■ Work order: The records follow. Retype them without a single change.

=====

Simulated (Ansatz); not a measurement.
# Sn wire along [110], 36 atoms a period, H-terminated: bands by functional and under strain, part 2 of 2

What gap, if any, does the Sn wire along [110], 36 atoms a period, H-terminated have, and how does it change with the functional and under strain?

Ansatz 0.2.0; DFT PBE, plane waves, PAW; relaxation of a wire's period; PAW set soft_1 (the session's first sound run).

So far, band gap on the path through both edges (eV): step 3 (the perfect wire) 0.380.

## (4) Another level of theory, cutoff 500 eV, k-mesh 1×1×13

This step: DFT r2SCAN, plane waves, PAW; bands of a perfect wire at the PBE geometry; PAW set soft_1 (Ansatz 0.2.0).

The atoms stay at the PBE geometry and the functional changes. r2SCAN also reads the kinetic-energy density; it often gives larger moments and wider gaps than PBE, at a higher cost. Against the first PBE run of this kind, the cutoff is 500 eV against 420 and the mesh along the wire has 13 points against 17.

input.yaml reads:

=====

■ Solution:
Simulated (Ansatz); not a measurement.
# Sn wire along [110], 36 atoms a period, H-terminated: bands by functional and under strain, part 2 of 2

What gap, if any, does the Sn wire along [110], 36 atoms a period, H-terminated have, and how does it change with the functional and under strain?

Ansatz 0.2.0; DFT PBE, plane waves, PAW; relaxation of a wire's period; PAW set soft_1 (the session's first sound run).

So far, band gap on the path through both edges (eV): step 3 (the perfect wire) 0.380.

## (4) Another level of theory, cutoff 500 eV, k-mesh 1×1×13

This step: DFT r2SCAN, plane waves, PAW; bands of a perfect wire at the PBE geometry; PAW set soft_1 (Ansatz 0.2.0).

The atoms stay at the PBE geometry and the functional changes. r2SCAN also reads the kinetic-energy density; it often gives larger moments and wider gaps than PBE, at a higher cost. Against the first PBE run of this kind, the cutoff is 500 eV against 420 and the mesh along the wire has 13 points against 17.

input.yaml reads:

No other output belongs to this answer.